• [Brief]: Copy out every line of the data that follows, exactly.

Dataset entries Block Start
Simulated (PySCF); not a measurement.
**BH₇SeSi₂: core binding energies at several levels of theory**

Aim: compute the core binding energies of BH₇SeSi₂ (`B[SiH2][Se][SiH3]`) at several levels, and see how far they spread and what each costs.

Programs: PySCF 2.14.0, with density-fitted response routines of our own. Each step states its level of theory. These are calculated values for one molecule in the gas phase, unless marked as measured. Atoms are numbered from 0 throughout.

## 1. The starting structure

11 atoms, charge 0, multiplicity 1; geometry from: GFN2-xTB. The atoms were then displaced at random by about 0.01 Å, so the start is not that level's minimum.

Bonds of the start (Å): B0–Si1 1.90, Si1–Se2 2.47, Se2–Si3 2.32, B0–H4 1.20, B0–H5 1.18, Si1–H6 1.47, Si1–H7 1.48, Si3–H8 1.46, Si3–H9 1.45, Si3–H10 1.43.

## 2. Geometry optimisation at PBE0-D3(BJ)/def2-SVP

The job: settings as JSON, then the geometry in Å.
Dataset entries Block End

• [Reply]:
Simulated (PySCF); not a measurement.
**BH₇SeSi₂: core binding energies at several levels of theory**

Aim: compute the core binding energies of BH₇SeSi₂ (`B[SiH2][Se][SiH3]`) at several levels, and see how far they spread and what each costs.

Programs: PySCF 2.14.0, with density-fitted response routines of our own. Each step states its level of theory. These are calculated values for one molecule in the gas phase, unless marked as measured. Atoms are numbered from 0 throughout.

## 1. The starting structure

11 atoms, charge 0, multiplicity 1; geometry from: GFN2-xTB. The atoms were then displaced at random by about 0.01 Å, so the start is not that level's minimum.

Bonds of the start (Å): B0–Si1 1.90, Si1–Se2 2.47, Se2–Si3 2.32, B0–H4 1.20, B0–H5 1.18, Si1–H6 1.47, Si1–H7 1.48, Si3–H8 1.46, Si3–H9 1.45, Si3–H10 1.43.

## 2. Geometry optimisation at PBE0-D3(BJ)/def2-SVP

The job: settings as JSON, then the geometry in Å.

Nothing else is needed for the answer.